## [DATA RECORDS]
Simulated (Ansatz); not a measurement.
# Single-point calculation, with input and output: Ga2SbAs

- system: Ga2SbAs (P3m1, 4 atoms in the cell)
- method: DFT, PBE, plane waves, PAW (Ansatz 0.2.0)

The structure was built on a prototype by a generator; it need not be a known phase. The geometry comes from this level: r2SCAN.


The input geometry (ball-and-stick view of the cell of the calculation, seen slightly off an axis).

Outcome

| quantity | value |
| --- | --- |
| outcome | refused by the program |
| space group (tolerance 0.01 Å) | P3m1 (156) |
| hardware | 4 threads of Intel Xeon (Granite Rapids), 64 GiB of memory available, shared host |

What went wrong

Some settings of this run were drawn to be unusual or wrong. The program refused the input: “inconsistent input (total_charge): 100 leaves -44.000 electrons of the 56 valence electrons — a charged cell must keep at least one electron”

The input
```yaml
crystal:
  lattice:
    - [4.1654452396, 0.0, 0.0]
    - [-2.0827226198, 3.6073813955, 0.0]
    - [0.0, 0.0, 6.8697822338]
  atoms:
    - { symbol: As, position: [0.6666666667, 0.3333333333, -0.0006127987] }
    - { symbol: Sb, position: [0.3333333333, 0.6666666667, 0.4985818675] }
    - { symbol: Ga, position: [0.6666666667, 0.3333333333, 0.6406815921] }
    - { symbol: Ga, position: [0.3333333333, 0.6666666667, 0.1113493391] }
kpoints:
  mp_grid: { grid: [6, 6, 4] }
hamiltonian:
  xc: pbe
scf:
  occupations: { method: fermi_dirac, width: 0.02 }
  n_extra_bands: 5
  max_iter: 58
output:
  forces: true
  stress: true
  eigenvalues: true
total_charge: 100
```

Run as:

## [WORK TASK]
Transcribe the lines above between the line holding "- method: DFT, PBE, plane" and the line holding "P3m1 (156) |", inclusive, exactly as they stand and with nothing added.

## [EXERCISE RESPONSE]
- method: DFT, PBE, plane waves, PAW (Ansatz 0.2.0)

The structure was built on a prototype by a generator; it need not be a known phase. The geometry comes from this level: r2SCAN.


The input geometry (ball-and-stick view of the cell of the calculation, seen slightly off an axis).

Outcome

| quantity | value |
| --- | --- |
| outcome | refused by the program |
| space group (tolerance 0.01 Å) | P3m1 (156) |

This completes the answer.